• Task item: Each line of the material must reappear unchanged in the answer.

• Supplied records:
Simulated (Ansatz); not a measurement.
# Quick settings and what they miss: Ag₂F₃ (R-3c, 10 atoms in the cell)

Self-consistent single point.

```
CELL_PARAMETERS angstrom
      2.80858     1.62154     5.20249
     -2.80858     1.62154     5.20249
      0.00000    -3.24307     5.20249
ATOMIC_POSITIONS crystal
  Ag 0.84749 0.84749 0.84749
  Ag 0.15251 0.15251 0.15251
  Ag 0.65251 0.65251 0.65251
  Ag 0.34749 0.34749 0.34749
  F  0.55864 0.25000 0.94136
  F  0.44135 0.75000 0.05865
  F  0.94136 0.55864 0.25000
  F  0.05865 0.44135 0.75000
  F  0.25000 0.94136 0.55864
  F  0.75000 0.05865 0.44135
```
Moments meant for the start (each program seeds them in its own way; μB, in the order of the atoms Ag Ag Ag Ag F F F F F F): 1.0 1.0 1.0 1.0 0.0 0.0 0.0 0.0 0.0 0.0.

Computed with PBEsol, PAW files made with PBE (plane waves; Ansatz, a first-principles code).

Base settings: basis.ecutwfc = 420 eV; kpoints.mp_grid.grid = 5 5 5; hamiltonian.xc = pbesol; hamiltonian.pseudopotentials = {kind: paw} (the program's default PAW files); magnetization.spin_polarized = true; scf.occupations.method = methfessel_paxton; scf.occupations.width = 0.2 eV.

• Exercise response:
Simulated (Ansatz); not a measurement.
# Quick settings and what they miss: Ag₂F₃ (R-3c, 10 atoms in the cell)

Self-consistent single point.

```
CELL_PARAMETERS angstrom
      2.80858     1.62154     5.20249
     -2.80858     1.62154     5.20249
      0.00000    -3.24307     5.20249
ATOMIC_POSITIONS crystal
  Ag 0.84749 0.84749 0.84749
  Ag 0.15251 0.15251 0.15251
  Ag 0.65251 0.65251 0.65251
  Ag 0.34749 0.34749 0.34749
  F  0.55864 0.25000 0.94136
  F  0.44135 0.75000 0.05865
  F  0.94136 0.55864 0.25000
  F  0.05865 0.44135 0.75000
  F  0.25000 0.94136 0.55864
  F  0.75000 0.05865 0.44135
```
Moments meant for the start (each program seeds them in its own way; μB, in the order of the atoms Ag Ag Ag Ag F F F F F F): 1.0 1.0 1.0 1.0 0.0 0.0 0.0 0.0 0.0 0.0.

Computed with PBEsol, PAW files made with PBE (plane waves; Ansatz, a first-principles code).

Base settings: basis.ecutwfc = 420 eV; kpoints.mp_grid.grid = 5 5 5; hamiltonian.xc = pbesol; hamiltonian.pseudopotentials = {kind: paw} (the program's default PAW files); magnetization.spin_polarized = true; scf.occupations.method = methfessel_paxton; scf.occupations.width = 0.2 eV.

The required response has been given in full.